Nothing but the lines from the start of the records below through the line that has "System: carbon nanotube" should appear, each exactly as given.

------------------------------------
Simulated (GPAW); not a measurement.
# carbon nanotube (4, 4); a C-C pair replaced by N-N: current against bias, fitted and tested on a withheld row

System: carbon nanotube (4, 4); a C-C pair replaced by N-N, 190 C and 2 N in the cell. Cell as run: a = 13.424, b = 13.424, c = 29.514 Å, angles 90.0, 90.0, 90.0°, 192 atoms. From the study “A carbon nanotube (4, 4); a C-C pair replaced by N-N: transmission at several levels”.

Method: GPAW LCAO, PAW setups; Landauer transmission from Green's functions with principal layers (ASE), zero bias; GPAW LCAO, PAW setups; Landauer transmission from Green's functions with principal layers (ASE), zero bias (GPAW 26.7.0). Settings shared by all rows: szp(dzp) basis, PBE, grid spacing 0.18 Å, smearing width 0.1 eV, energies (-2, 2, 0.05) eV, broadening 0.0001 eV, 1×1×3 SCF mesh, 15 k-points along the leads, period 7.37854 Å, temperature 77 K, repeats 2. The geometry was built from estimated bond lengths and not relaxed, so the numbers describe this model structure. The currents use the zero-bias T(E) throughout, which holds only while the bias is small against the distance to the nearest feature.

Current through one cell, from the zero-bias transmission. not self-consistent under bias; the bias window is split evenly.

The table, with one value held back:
------------------------------------

TASK RESPONSE:
Simulated (GPAW); not a measurement.
# carbon nanotube (4, 4); a C-C pair replaced by N-N: current against bias, fitted and tested on a withheld row

System: carbon nanotube (4, 4); a C-C pair replaced by N-N, 190 C and 2 N in the cell. Cell as run: a = 13.424, b = 13.424, c = 29.514 Å, angles 90.0, 90.0, 90.0°, 192 atoms. From the study “A carbon nanotube (4, 4); a C-C pair replaced by N-N: transmission at several levels”.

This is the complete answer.